#### WORK REQUEST
Could you set down every record exactly as it appears?

• • • •

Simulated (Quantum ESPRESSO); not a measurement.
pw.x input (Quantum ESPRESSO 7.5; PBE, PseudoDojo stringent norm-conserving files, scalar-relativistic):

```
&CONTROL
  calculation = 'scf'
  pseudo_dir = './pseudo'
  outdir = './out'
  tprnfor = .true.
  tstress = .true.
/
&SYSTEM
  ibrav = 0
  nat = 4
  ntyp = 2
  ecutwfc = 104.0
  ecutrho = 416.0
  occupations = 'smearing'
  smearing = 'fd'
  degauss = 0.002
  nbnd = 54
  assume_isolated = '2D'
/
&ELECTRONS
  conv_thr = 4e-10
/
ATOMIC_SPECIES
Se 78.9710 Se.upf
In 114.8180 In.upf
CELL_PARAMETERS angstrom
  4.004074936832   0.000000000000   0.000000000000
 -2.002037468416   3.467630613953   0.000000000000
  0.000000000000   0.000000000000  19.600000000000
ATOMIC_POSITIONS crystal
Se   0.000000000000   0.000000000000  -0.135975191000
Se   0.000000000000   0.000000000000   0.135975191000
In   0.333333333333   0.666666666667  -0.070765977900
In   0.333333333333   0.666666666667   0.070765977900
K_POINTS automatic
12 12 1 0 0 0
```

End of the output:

• • • •

#### TASK RESPONSE
Simulated (Quantum ESPRESSO); not a measurement.
pw.x input (Quantum ESPRESSO 7.5; PBE, PseudoDojo stringent norm-conserving files, scalar-relativistic):

```
&CONTROL
  calculation = 'scf'
  pseudo_dir = './pseudo'
  outdir = './out'
  tprnfor = .true.
  tstress = .true.
/
&SYSTEM
  ibrav = 0
  nat = 4
  ntyp = 2
  ecutwfc = 104.0
  ecutrho = 416.0
  occupations = 'smearing'
  smearing = 'fd'
  degauss = 0.002
  nbnd = 54
  assume_isolated = '2D'
/
&ELECTRONS
  conv_thr = 4e-10
/
ATOMIC_SPECIES
Se 78.9710 Se.upf
In 114.8180 In.upf
CELL_PARAMETERS angstrom
  4.004074936832   0.000000000000   0.000000000000
 -2.002037468416   3.467630613953   0.000000000000
  0.000000000000   0.000000000000  19.600000000000
ATOMIC_POSITIONS crystal
Se   0.000000000000   0.000000000000  -0.135975191000
Se   0.000000000000   0.000000000000   0.135975191000
In   0.333333333333   0.666666666667  -0.070765977900
In   0.333333333333   0.666666666667   0.070765977900
K_POINTS automatic
12 12 1 0 0 0
```

End of the output:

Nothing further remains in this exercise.